:: Excerpted data
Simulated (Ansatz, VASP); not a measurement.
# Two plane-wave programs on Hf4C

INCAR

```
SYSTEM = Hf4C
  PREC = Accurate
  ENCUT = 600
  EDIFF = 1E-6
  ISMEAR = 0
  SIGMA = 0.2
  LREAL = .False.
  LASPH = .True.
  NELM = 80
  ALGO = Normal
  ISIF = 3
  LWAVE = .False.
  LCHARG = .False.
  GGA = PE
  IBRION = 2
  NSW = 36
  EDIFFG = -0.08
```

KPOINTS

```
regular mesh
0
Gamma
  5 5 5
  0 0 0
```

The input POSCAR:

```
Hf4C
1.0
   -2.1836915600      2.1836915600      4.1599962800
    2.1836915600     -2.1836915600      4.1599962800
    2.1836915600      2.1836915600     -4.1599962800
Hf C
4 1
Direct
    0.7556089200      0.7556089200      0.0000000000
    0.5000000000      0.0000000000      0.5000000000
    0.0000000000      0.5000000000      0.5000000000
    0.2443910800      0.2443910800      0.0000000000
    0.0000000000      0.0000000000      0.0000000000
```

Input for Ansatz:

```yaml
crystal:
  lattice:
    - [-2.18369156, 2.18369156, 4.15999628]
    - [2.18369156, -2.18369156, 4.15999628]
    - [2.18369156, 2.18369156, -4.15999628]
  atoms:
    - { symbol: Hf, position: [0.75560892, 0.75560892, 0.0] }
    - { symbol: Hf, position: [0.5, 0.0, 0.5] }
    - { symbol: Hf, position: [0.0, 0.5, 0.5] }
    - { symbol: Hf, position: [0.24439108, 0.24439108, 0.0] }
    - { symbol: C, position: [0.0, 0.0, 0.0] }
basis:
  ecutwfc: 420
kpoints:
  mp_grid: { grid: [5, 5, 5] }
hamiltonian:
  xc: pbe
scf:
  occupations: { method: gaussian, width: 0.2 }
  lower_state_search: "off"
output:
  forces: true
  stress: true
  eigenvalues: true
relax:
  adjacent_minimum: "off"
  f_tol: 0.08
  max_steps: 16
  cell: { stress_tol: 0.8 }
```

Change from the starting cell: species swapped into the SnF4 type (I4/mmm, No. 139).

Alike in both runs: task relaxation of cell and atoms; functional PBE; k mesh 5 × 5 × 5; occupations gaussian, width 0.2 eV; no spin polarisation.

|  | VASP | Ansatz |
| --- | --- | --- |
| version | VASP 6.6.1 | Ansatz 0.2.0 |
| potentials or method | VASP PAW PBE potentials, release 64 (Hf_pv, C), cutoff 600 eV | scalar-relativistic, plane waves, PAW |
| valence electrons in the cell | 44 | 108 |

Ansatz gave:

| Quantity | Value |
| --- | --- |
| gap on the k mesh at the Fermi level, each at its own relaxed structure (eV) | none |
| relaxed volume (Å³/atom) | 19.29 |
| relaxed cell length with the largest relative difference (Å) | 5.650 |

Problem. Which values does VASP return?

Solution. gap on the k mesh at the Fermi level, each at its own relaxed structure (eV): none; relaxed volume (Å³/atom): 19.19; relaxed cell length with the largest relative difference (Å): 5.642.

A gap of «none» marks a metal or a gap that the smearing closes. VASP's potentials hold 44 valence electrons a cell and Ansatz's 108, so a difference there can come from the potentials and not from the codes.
::::

Look above for the line with "Quantity | Value |"; retype exactly that line, every line after it up to the line with "Solution. gap on", and that line too, nothing else.

| Quantity | Value |
| --- | --- |
| gap on the k mesh at the Fermi level, each at its own relaxed structure (eV) | none |
| relaxed volume (Å³/atom) | 19.29 |
| relaxed cell length with the largest relative difference (Å) | 5.650 |

Problem. Which values does VASP return?

Solution. gap on the k mesh at the Fermi level, each at its own relaxed structure (eV): none; relaxed volume (Å³/atom): 19.19; relaxed cell length with the largest relative difference (Å): 5.642.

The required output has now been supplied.